╭─ STUDY MATERIAL

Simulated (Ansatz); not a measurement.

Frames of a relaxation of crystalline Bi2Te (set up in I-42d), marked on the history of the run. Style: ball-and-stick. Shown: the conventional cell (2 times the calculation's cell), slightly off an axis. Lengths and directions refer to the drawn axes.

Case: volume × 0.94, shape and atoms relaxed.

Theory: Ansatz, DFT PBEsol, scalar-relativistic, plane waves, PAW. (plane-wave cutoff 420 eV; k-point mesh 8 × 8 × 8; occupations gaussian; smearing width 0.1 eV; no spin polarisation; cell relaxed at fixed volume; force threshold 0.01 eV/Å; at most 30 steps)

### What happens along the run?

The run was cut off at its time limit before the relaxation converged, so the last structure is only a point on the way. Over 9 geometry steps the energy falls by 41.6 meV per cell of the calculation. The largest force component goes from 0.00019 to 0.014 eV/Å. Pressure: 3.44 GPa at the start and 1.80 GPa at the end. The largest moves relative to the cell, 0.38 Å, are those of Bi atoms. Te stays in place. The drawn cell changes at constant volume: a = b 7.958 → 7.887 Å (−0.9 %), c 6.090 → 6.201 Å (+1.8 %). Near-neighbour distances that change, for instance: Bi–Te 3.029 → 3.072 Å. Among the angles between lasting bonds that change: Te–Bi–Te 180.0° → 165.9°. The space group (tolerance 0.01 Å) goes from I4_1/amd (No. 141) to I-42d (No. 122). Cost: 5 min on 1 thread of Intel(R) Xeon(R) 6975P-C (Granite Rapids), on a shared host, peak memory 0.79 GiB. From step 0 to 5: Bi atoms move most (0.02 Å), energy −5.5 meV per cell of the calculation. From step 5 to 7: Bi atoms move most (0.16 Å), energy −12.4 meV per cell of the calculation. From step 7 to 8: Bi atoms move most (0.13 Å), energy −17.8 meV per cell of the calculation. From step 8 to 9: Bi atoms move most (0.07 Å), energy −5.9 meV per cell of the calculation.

╰─

> [WORK TASK] Your reply should hold only the lines from the first line of the records through the one with "Case: volume × 0.94, shape and atoms relaxed.", reproduced word for word.

> [PROBLEM SOLUTION]
Simulated (Ansatz); not a measurement.

Frames of a relaxation of crystalline Bi2Te (set up in I-42d), marked on the history of the run. Style: ball-and-stick. Shown: the conventional cell (2 times the calculation's cell), slightly off an axis. Lengths and directions refer to the drawn axes.

Case: volume × 0.94, shape and atoms relaxed.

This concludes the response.